■ **Action item**: All lines between the start of the listing below and the line containing "0.003 | 35 | 6.1 |", inclusive, must be repeated exactly.

---------- Source material ----------

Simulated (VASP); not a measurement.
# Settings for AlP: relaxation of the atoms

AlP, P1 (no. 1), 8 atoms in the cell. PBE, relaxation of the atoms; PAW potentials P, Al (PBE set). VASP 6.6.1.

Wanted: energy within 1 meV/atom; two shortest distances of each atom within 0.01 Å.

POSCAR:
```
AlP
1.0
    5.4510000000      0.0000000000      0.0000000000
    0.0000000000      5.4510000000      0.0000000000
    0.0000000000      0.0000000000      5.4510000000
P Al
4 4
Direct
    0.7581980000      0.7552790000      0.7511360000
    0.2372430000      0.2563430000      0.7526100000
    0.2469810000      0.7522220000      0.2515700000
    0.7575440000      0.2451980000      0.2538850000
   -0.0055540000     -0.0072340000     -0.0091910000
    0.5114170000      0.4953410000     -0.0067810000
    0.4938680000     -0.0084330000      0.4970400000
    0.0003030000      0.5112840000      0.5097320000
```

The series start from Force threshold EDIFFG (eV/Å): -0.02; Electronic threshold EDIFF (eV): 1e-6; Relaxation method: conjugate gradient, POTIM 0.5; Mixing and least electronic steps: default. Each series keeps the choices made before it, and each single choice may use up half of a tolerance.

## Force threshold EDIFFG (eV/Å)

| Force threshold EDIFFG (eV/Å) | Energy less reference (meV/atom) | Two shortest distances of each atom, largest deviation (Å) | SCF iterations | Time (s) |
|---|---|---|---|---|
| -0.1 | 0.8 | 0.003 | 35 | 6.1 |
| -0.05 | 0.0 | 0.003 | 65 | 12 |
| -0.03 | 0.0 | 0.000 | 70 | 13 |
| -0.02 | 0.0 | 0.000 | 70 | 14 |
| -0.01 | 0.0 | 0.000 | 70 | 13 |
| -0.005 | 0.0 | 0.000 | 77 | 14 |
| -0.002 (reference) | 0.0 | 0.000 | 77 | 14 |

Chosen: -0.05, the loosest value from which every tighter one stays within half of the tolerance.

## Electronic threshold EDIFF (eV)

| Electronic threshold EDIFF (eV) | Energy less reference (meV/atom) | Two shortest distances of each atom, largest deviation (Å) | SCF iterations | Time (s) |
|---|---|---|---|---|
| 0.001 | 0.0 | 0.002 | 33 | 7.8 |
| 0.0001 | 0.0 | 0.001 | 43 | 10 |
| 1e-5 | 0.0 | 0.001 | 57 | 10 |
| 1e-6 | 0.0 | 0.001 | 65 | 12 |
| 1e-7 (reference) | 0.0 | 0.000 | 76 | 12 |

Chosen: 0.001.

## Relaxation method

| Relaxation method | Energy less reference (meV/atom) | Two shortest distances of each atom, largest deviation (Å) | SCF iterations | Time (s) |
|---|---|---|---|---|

----------

■ **Response**:
Simulated (VASP); not a measurement.
# Settings for AlP: relaxation of the atoms

AlP, P1 (no. 1), 8 atoms in the cell. PBE, relaxation of the atoms; PAW potentials P, Al (PBE set). VASP 6.6.1.

Wanted: energy within 1 meV/atom; two shortest distances of each atom within 0.01 Å.

POSCAR:
```
AlP
1.0
    5.4510000000      0.0000000000      0.0000000000
    0.0000000000      5.4510000000      0.0000000000
    0.0000000000      0.0000000000      5.4510000000
P Al
4 4
Direct
    0.7581980000      0.7552790000      0.7511360000
    0.2372430000      0.2563430000      0.7526100000
    0.2469810000      0.7522220000      0.2515700000
    0.7575440000      0.2451980000      0.2538850000
   -0.0055540000     -0.0072340000     -0.0091910000
    0.5114170000      0.4953410000     -0.0067810000
    0.4938680000     -0.0084330000      0.4970400000
    0.0003030000      0.5112840000      0.5097320000
```

The series start from Force threshold EDIFFG (eV/Å): -0.02; Electronic threshold EDIFF (eV): 1e-6; Relaxation method: conjugate gradient, POTIM 0.5; Mixing and least electronic steps: default. Each series keeps the choices made before it, and each single choice may use up half of a tolerance.

## Force threshold EDIFFG (eV/Å)

| Force threshold EDIFFG (eV/Å) | Energy less reference (meV/atom) | Two shortest distances of each atom, largest deviation (Å) | SCF iterations | Time (s) |
|---|---|---|---|---|
| -0.1 | 0.8 | 0.003 | 35 | 6.1 |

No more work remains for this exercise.